Work request>
Write out each line of the entries exactly, starting at the first and finishing with the line that contains "Output of a".

Supplied entries>
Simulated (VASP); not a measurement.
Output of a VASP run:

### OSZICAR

Your response>
Simulated (VASP); not a measurement.
Output of a VASP run:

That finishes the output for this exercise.